- [Task item]: Write out the listing beneath this instruction in its entirety, exactly as it reads.

##### Stored data #####

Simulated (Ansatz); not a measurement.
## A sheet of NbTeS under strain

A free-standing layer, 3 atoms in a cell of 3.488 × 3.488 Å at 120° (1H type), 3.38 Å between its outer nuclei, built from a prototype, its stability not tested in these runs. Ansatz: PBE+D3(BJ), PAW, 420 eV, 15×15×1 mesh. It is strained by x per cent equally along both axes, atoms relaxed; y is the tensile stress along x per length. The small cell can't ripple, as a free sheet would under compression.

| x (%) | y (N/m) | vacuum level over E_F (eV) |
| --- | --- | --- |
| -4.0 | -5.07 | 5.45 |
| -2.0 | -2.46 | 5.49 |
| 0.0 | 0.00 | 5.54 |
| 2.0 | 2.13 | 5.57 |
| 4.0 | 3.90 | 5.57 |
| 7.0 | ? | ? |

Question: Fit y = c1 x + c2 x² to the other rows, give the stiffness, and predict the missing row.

#####

- [Exercise result]:
Simulated (Ansatz); not a measurement.
## A sheet of NbTeS under strain

A free-standing layer, 3 atoms in a cell of 3.488 × 3.488 Å at 120° (1H type), 3.38 Å between its outer nuclei, built from a prototype, its stability not tested in these runs. Ansatz: PBE+D3(BJ), PAW, 420 eV, 15×15×1 mesh. It is strained by x per cent equally along both axes, atoms relaxed; y is the tensile stress along x per length. The small cell can't ripple, as a free sheet would under compression.

| x (%) | y (N/m) | vacuum level over E_F (eV) |
| --- | --- | --- |
| -4.0 | -5.07 | 5.45 |
| -2.0 | -2.46 | 5.49 |
| 0.0 | 0.00 | 5.54 |
| 2.0 | 2.13 | 5.57 |
| 4.0 | 3.90 | 5.57 |
| 7.0 | ? | ? |

Question: Fit y = c1 x + c2 x² to the other rows, give the stiffness, and predict the missing row.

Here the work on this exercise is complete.